# [Exercise]
Reproduce the records exactly, beginning with their first line and ending with the line that contains "Largest T1 diagnostic: 0.012.", and output nothing more.

***** Dataset *****
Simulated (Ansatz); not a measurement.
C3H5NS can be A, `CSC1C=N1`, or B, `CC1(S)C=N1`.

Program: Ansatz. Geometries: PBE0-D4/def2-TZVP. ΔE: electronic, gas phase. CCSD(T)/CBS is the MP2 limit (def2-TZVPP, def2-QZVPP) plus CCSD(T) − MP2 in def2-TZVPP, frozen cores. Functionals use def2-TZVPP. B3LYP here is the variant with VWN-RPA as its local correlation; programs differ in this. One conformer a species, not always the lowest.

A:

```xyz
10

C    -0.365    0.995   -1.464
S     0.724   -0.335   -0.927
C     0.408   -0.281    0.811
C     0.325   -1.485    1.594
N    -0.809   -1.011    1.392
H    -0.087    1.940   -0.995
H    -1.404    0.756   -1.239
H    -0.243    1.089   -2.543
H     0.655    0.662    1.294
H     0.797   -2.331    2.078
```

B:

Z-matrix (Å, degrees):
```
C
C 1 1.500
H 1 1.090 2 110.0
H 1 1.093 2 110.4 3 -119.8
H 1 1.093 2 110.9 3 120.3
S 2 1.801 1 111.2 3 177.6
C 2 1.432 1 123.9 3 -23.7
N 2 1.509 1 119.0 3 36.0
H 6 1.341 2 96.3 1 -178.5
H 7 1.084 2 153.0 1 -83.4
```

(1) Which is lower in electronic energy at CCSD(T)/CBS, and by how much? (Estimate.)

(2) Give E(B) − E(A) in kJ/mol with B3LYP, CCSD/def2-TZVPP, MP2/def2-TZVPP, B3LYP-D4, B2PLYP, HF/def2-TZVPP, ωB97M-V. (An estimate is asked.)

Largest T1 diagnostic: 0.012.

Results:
*****

# [Exercise solution]
Simulated (Ansatz); not a measurement.
C3H5NS can be A, `CSC1C=N1`, or B, `CC1(S)C=N1`.

Program: Ansatz. Geometries: PBE0-D4/def2-TZVP. ΔE: electronic, gas phase. CCSD(T)/CBS is the MP2 limit (def2-TZVPP, def2-QZVPP) plus CCSD(T) − MP2 in def2-TZVPP, frozen cores. Functionals use def2-TZVPP. B3LYP here is the variant with VWN-RPA as its local correlation; programs differ in this. One conformer a species, not always the lowest.

A:

```xyz
10

C    -0.365    0.995   -1.464
S     0.724   -0.335   -0.927
C     0.408   -0.281    0.811
C     0.325   -1.485    1.594
N    -0.809   -1.011    1.392
H    -0.087    1.940   -0.995
H    -1.404    0.756   -1.239
H    -0.243    1.089   -2.543
H     0.655    0.662    1.294
H     0.797   -2.331    2.078
```

B:

Z-matrix (Å, degrees):
```
C
C 1 1.500
H 1 1.090 2 110.0
H 1 1.093 2 110.4 3 -119.8
H 1 1.093 2 110.9 3 120.3
S 2 1.801 1 111.2 3 177.6
C 2 1.432 1 123.9 3 -23.7
N 2 1.509 1 119.0 3 36.0
H 6 1.341 2 96.3 1 -178.5
H 7 1.084 2 153.0 1 -83.4
```

(1) Which is lower in electronic energy at CCSD(T)/CBS, and by how much? (Estimate.)

(2) Give E(B) − E(A) in kJ/mol with B3LYP, CCSD/def2-TZVPP, MP2/def2-TZVPP, B3LYP-D4, B2PLYP, HF/def2-TZVPP, ωB97M-V. (An estimate is asked.)

Largest T1 diagnostic: 0.012.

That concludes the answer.